☆ ☆ ☆ ☆ ☆

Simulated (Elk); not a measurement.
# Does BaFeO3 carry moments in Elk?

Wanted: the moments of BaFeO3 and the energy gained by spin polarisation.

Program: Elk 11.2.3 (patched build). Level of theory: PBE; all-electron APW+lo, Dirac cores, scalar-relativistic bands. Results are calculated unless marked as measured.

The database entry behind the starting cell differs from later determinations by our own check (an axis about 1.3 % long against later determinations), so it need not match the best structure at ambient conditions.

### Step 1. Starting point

☆ ☆ ☆ ☆ ☆

[Work order] Every record above should be copied exactly.

[Solution]
Simulated (Elk); not a measurement.
# Does BaFeO3 carry moments in Elk?

Wanted: the moments of BaFeO3 and the energy gained by spin polarisation.

Program: Elk 11.2.3 (patched build). Level of theory: PBE; all-electron APW+lo, Dirac cores, scalar-relativistic bands. Results are calculated unless marked as measured.

The database entry behind the starting cell differs from later determinations by our own check (an axis about 1.3 % long against later determinations), so it need not match the best structure at ambient conditions.

### Step 1. Starting point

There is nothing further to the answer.